- GIVEN RECORDS:
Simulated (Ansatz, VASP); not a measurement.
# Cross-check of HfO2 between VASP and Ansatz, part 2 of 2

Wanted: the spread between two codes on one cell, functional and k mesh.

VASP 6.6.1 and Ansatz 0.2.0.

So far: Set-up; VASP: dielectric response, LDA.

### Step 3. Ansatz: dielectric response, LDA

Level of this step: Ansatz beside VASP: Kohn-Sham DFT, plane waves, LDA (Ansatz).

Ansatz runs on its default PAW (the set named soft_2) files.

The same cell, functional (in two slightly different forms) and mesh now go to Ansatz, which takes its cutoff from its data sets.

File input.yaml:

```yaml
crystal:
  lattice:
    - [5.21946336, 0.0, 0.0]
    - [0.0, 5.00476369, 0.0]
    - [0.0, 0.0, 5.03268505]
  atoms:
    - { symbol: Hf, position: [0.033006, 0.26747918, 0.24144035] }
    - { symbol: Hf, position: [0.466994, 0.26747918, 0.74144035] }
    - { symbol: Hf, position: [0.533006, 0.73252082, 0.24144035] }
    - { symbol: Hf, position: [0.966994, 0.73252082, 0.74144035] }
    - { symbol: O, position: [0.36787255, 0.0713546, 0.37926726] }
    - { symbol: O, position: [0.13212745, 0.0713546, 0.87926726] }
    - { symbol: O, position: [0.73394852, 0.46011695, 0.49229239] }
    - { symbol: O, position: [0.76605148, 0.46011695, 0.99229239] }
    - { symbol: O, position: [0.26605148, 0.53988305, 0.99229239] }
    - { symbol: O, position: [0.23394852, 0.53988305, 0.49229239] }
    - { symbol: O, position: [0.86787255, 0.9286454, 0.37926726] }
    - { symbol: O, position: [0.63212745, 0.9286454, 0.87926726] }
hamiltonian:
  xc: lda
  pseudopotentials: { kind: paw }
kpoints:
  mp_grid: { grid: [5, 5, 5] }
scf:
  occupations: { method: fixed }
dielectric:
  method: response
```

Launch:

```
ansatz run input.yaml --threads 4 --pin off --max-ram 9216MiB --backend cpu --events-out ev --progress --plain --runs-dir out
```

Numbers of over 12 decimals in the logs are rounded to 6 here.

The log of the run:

- REQUIREMENT:
Begin with the top line of the material and go as far as the line with "### Step 3. Ansatz: dielectric response, LDA". Set down those lines exactly, both ends included, and nothing more.

- ANSWER BOX:
Simulated (Ansatz, VASP); not a measurement.
# Cross-check of HfO2 between VASP and Ansatz, part 2 of 2

Wanted: the spread between two codes on one cell, functional and k mesh.

VASP 6.6.1 and Ansatz 0.2.0.

So far: Set-up; VASP: dielectric response, LDA.

### Step 3. Ansatz: dielectric response, LDA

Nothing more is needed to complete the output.